◆ Data extracts
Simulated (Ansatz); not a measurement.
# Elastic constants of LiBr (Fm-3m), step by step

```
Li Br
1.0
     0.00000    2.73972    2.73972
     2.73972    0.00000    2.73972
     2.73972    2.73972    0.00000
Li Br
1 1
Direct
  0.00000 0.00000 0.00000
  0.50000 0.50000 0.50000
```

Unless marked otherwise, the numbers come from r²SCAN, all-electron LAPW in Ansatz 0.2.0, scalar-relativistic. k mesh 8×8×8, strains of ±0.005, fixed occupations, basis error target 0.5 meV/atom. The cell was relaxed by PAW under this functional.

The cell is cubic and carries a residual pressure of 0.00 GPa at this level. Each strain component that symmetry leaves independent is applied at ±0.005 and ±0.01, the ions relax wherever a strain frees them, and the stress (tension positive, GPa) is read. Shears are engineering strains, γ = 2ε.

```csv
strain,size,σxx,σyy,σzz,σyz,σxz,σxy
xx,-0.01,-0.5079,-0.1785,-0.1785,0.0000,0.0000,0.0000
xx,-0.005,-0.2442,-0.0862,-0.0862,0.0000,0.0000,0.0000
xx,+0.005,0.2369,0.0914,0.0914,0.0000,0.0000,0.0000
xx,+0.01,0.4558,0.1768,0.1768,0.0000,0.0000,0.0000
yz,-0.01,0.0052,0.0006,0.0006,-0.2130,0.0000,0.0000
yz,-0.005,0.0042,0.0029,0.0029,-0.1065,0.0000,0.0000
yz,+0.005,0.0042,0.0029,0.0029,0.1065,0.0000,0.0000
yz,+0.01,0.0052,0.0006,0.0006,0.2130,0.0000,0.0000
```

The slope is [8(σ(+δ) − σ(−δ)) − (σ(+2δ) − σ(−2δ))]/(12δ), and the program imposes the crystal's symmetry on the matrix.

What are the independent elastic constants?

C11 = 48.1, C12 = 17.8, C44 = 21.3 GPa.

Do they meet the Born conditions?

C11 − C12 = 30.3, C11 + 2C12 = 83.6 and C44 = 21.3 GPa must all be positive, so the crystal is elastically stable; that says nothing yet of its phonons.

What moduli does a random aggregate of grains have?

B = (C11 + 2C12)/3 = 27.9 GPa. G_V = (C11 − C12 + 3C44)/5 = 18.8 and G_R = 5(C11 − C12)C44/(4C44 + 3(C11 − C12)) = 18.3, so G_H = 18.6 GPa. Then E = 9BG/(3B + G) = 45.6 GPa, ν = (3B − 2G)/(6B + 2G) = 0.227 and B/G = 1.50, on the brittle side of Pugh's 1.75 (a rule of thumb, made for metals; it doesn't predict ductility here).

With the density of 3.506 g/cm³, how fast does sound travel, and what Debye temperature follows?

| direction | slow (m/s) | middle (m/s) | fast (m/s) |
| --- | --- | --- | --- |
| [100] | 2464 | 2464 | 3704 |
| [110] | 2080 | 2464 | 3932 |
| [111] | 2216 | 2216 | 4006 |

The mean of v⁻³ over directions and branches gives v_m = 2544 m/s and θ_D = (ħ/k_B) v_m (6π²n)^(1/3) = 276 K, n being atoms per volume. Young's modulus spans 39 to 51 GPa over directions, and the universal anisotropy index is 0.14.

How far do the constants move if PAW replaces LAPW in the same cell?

◆ Assignment
Lines from the top of the data above through the line containing "Unless marked otherwise, the" must be repeated exactly. All other lines stay out.

◆ Your response
Simulated (Ansatz); not a measurement.
# Elastic constants of LiBr (Fm-3m), step by step

```
Li Br
1.0
     0.00000    2.73972    2.73972
     2.73972    0.00000    2.73972
     2.73972    2.73972    0.00000
Li Br
1 1
Direct
  0.00000 0.00000 0.00000
  0.50000 0.50000 0.50000
```

Unless marked otherwise, the numbers come from r²SCAN, all-electron LAPW in Ansatz 0.2.0, scalar-relativistic. k mesh 8×8×8, strains of ±0.005, fixed occupations, basis error target 0.5 meV/atom. The cell was relaxed by PAW under this functional.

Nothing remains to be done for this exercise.